* Input data *
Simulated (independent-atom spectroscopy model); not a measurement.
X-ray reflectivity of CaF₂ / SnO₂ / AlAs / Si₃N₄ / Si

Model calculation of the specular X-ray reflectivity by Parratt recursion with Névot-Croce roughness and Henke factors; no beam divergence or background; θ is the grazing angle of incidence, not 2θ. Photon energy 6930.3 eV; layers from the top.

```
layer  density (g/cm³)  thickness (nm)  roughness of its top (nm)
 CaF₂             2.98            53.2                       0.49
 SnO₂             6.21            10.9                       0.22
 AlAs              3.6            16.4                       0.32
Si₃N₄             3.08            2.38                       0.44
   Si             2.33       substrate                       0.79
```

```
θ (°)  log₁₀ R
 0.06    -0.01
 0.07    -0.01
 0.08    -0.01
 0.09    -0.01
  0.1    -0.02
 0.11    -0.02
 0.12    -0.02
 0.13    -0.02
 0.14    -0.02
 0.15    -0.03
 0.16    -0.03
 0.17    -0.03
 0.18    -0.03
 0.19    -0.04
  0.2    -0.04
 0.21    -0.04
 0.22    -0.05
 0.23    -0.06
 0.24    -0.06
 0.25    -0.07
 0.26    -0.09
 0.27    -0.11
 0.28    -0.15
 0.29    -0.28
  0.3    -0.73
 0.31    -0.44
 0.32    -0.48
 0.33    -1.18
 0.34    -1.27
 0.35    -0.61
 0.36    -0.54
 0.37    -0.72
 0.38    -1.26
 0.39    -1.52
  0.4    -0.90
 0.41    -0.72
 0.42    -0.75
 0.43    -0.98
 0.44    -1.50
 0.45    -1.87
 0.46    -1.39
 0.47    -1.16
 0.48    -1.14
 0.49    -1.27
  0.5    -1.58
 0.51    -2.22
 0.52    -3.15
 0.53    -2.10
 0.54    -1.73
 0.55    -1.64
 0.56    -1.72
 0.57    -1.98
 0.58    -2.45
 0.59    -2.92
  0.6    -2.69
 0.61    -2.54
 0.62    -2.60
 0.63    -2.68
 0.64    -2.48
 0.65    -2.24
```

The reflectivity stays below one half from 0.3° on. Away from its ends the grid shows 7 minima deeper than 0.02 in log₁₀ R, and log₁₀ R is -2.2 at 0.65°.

* Requirement *
Start at the first line of the entries above. Set down each line exactly through the one with "X-ray reflectivity of", and stop there.

* Problem solution *
Simulated (independent-atom spectroscopy model); not a measurement.
X-ray reflectivity of CaF₂ / SnO₂ / AlAs / Si₃N₄ / Si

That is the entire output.